WORK ITEM: When you reach the line in the listing below that contains "- SnS2, a (Å): 3.703", begin returning lines exactly as written, and stop after the line that contains "- SnS2, gap (eV): 1.53". Return no other lines.

DATA EXCERPTS:
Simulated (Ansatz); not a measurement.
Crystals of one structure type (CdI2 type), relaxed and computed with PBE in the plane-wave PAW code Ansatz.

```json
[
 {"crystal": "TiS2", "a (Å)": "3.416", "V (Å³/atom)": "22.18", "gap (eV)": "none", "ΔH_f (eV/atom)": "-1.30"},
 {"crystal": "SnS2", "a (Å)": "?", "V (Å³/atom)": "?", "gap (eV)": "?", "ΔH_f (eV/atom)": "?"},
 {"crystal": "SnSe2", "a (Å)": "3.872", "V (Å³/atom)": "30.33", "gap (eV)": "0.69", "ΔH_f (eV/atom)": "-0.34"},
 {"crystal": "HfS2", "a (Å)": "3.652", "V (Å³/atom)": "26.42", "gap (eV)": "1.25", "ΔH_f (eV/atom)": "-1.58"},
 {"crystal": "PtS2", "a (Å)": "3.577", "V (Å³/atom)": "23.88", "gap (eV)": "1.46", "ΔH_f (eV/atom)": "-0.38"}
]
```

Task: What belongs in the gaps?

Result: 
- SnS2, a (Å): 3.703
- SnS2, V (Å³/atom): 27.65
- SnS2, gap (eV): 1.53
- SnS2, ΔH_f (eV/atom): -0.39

EXERCISE RESPONSE:
- SnS2, a (Å): 3.703
- SnS2, V (Å³/atom): 27.65
- SnS2, gap (eV): 1.53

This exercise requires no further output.